• **Work order**
Here are some entries; quote each one exactly.

Dataset excerpts Block Start

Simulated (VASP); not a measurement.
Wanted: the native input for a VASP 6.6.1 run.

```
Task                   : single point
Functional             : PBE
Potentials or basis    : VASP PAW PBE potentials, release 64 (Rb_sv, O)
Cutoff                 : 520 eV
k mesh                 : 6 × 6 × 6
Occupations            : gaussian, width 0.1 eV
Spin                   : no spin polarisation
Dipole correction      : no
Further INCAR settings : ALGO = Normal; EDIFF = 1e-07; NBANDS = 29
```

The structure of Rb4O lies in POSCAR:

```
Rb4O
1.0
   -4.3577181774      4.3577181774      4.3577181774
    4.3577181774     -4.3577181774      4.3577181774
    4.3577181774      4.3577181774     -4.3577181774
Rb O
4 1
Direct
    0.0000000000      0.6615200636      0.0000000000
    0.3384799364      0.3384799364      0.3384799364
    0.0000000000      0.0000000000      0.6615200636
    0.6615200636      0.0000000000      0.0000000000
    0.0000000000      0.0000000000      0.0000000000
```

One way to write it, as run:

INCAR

Dataset excerpts Block End

• **Written reply**
Simulated (VASP); not a measurement.
Wanted: the native input for a VASP 6.6.1 run.

```
Task                   : single point
Functional             : PBE
Potentials or basis    : VASP PAW PBE potentials, release 64 (Rb_sv, O)
Cutoff                 : 520 eV
k mesh                 : 6 × 6 × 6
Occupations            : gaussian, width 0.1 eV
Spin                   : no spin polarisation
Dipole correction      : no
Further INCAR settings : ALGO = Normal; EDIFF = 1e-07; NBANDS = 29
```

The structure of Rb4O lies in POSCAR:

```
Rb4O
1.0
   -4.3577181774      4.3577181774      4.3577181774
    4.3577181774     -4.3577181774      4.3577181774
    4.3577181774      4.3577181774     -4.3577181774
Rb O
4 1
Direct
    0.0000000000      0.6615200636      0.0000000000
    0.3384799364      0.3384799364      0.3384799364
    0.0000000000      0.0000000000      0.6615200636
    0.6615200636      0.0000000000      0.0000000000
    0.0000000000      0.0000000000      0.0000000000
```

One way to write it, as run:

INCAR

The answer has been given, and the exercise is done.